→ SUPPLIED MATERIAL:
☆ ☆ ☆ ☆
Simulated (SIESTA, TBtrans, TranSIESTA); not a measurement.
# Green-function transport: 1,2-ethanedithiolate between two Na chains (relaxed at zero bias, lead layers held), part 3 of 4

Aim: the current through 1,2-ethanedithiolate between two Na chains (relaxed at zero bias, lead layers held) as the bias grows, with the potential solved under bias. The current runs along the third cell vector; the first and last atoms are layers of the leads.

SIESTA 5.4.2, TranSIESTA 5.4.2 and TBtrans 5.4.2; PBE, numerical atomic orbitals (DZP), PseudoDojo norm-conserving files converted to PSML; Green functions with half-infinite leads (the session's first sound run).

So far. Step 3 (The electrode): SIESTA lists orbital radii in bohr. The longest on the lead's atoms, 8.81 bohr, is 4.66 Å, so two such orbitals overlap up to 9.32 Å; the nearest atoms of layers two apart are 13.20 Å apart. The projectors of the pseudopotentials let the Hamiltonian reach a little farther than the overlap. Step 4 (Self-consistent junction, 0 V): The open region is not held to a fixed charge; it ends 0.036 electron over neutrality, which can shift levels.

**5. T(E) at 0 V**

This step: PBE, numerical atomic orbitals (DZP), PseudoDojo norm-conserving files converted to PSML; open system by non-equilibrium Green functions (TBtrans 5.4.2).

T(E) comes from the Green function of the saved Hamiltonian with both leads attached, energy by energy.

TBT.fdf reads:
☆ ☆ ☆ ☆

→ BRIEF:
What is needed is an exact, complete copy of the entries above.

→ ANSWER AREA:
Simulated (SIESTA, TBtrans, TranSIESTA); not a measurement.
# Green-function transport: 1,2-ethanedithiolate between two Na chains (relaxed at zero bias, lead layers held), part 3 of 4

Aim: the current through 1,2-ethanedithiolate between two Na chains (relaxed at zero bias, lead layers held) as the bias grows, with the potential solved under bias. The current runs along the third cell vector; the first and last atoms are layers of the leads.

SIESTA 5.4.2, TranSIESTA 5.4.2 and TBtrans 5.4.2; PBE, numerical atomic orbitals (DZP), PseudoDojo norm-conserving files converted to PSML; Green functions with half-infinite leads (the session's first sound run).

So far. Step 3 (The electrode): SIESTA lists orbital radii in bohr. The longest on the lead's atoms, 8.81 bohr, is 4.66 Å, so two such orbitals overlap up to 9.32 Å; the nearest atoms of layers two apart are 13.20 Å apart. The projectors of the pseudopotentials let the Hamiltonian reach a little farther than the overlap. Step 4 (Self-consistent junction, 0 V): The open region is not held to a fixed charge; it ends 0.036 electron over neutrality, which can shift levels.

**5. T(E) at 0 V**

This step: PBE, numerical atomic orbitals (DZP), PseudoDojo norm-conserving files converted to PSML; open system by non-equilibrium Green functions (TBtrans 5.4.2).

T(E) comes from the Green function of the saved Hamiltonian with both leads attached, energy by energy.

TBT.fdf reads:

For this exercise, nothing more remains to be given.